Would you print the records below without changing anything?

* * * * * * * * *

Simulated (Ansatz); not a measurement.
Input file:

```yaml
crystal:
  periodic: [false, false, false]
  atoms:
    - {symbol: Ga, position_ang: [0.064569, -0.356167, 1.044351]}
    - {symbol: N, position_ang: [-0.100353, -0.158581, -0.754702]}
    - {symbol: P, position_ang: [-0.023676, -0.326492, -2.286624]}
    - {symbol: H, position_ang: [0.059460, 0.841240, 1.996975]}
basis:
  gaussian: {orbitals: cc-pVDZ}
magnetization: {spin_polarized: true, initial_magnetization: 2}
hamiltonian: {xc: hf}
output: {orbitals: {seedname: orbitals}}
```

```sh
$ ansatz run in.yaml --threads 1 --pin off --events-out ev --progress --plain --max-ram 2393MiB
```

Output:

* * * * * * * * *

_REPLY:_
Simulated (Ansatz); not a measurement.
Input file:

```yaml
crystal:
  periodic: [false, false, false]
  atoms:
    - {symbol: Ga, position_ang: [0.064569, -0.356167, 1.044351]}
    - {symbol: N, position_ang: [-0.100353, -0.158581, -0.754702]}
    - {symbol: P, position_ang: [-0.023676, -0.326492, -2.286624]}
    - {symbol: H, position_ang: [0.059460, 0.841240, 1.996975]}
basis:
  gaussian: {orbitals: cc-pVDZ}
magnetization: {spin_polarized: true, initial_magnetization: 2}
hamiltonian: {xc: hf}
output: {orbitals: {seedname: orbitals}}
```

```sh
$ ansatz run in.yaml --threads 1 --pin off --events-out ev --progress --plain --max-ram 2393MiB
```

Output:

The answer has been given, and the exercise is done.